# Data for analysis:
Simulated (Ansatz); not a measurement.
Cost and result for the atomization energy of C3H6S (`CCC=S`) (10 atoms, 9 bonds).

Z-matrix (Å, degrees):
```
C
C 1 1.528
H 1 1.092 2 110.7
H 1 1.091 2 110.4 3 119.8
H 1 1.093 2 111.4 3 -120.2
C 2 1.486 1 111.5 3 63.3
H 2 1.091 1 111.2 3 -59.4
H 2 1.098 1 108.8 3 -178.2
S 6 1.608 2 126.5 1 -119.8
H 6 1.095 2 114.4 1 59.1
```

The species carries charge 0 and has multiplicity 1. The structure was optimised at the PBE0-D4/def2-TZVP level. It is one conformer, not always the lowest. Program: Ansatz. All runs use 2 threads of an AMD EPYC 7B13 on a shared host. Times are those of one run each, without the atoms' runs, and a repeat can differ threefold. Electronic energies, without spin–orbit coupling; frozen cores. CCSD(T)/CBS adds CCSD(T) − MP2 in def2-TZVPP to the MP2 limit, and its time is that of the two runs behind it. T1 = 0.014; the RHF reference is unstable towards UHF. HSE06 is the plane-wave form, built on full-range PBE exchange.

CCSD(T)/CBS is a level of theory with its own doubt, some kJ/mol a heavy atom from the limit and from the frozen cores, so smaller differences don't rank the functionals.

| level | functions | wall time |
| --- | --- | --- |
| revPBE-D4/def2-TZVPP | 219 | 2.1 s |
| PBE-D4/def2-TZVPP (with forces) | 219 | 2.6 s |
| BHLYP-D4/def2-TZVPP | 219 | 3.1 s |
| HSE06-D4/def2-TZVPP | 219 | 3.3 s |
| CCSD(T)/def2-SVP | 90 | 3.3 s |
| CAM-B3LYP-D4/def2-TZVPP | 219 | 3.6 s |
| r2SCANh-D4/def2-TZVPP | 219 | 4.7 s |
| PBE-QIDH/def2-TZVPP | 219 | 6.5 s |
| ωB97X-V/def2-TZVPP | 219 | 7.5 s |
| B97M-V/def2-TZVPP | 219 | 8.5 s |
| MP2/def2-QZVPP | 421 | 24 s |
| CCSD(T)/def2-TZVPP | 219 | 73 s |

# Required action:
Write the lines again exactly, from the first line of the material above to the line that includes "The species carries", both included. Leave out all the rest.

# Written answer:
Simulated (Ansatz); not a measurement.
Cost and result for the atomization energy of C3H6S (`CCC=S`) (10 atoms, 9 bonds).

Z-matrix (Å, degrees):
```
C
C 1 1.528
H 1 1.092 2 110.7
H 1 1.091 2 110.4 3 119.8
H 1 1.093 2 111.4 3 -120.2
C 2 1.486 1 111.5 3 63.3
H 2 1.091 1 111.2 3 -59.4
H 2 1.098 1 108.8 3 -178.2
S 6 1.608 2 126.5 1 -119.8
H 6 1.095 2 114.4 1 59.1
```

The species carries charge 0 and has multiplicity 1. The structure was optimised at the PBE0-D4/def2-TZVP level. It is one conformer, not always the lowest. Program: Ansatz. All runs use 2 threads of an AMD EPYC 7B13 on a shared host. Times are those of one run each, without the atoms' runs, and a repeat can differ threefold. Electronic energies, without spin–orbit coupling; frozen cores. CCSD(T)/CBS adds CCSD(T) − MP2 in def2-TZVPP to the MP2 limit, and its time is that of the two runs behind it. T1 = 0.014; the RHF reference is unstable towards UHF. HSE06 is the plane-wave form, built on full-range PBE exchange.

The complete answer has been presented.